### Work task
The records that follow need to be output exactly as they are.

### Listed records
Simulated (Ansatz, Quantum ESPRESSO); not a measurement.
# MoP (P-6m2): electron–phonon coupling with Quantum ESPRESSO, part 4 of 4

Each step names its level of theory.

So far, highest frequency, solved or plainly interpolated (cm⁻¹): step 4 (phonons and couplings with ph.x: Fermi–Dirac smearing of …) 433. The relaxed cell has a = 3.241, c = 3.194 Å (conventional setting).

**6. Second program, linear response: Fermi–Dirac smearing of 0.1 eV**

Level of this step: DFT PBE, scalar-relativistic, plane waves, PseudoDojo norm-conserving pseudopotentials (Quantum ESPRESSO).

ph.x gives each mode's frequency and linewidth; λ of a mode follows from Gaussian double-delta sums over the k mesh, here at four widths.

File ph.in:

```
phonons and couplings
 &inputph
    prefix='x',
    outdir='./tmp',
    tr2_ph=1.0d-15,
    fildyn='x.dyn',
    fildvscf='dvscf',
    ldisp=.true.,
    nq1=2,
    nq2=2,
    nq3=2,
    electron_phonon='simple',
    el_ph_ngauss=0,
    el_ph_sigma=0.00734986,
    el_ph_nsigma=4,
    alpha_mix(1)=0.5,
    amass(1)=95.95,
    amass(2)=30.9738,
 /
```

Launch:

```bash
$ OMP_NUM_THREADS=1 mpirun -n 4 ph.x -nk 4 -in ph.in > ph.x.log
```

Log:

### Response
Simulated (Ansatz, Quantum ESPRESSO); not a measurement.
# MoP (P-6m2): electron–phonon coupling with Quantum ESPRESSO, part 4 of 4

Each step names its level of theory.

So far, highest frequency, solved or plainly interpolated (cm⁻¹): step 4 (phonons and couplings with ph.x: Fermi–Dirac smearing of …) 433. The relaxed cell has a = 3.241, c = 3.194 Å (conventional setting).

**6. Second program, linear response: Fermi–Dirac smearing of 0.1 eV**

Level of this step: DFT PBE, scalar-relativistic, plane waves, PseudoDojo norm-conserving pseudopotentials (Quantum ESPRESSO).

ph.x gives each mode's frequency and linewidth; λ of a mode follows from Gaussian double-delta sums over the k mesh, here at four widths.

File ph.in:

```
phonons and couplings
 &inputph
    prefix='x',
    outdir='./tmp',
    tr2_ph=1.0d-15,
    fildyn='x.dyn',
    fildvscf='dvscf',
    ldisp=.true.,
    nq1=2,
    nq2=2,
    nq3=2,
    electron_phonon='simple',
    el_ph_ngauss=0,
    el_ph_sigma=0.00734986,
    el_ph_nsigma=4,
    alpha_mix(1)=0.5,
    amass(1)=95.95,
    amass(2)=30.9738,
 /
```

Launch:

```bash
$ OMP_NUM_THREADS=1 mpirun -n 4 ph.x -nk 4 -in ph.in > ph.x.log
```

Log:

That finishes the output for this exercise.